■ EXERCISE: Every line of the listing should be transcribed exactly, with nothing left out.

[[ DATA TO EXAMINE, beginning ]]

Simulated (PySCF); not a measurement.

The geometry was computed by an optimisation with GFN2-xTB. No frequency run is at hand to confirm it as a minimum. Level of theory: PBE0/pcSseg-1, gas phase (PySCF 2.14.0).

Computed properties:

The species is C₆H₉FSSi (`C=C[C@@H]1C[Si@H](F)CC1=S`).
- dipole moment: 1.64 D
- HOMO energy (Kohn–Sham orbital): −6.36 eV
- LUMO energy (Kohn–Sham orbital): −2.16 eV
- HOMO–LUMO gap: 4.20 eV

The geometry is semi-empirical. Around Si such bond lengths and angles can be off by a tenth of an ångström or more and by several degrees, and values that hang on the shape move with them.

[[ DATA TO EXAMINE, end ]]

■ TASK RESULT:
Simulated (PySCF); not a measurement.

The geometry was computed by an optimisation with GFN2-xTB. No frequency run is at hand to confirm it as a minimum. Level of theory: PBE0/pcSseg-1, gas phase (PySCF 2.14.0).

Computed properties:

The species is C₆H₉FSSi (`C=C[C@@H]1C[Si@H](F)CC1=S`).
- dipole moment: 1.64 D
- HOMO energy (Kohn–Sham orbital): −6.36 eV
- LUMO energy (Kohn–Sham orbital): −2.16 eV
- HOMO–LUMO gap: 4.20 eV

The geometry is semi-empirical. Around Si such bond lengths and angles can be off by a tenth of an ångström or more and by several degrees, and values that hang on the shape move with them.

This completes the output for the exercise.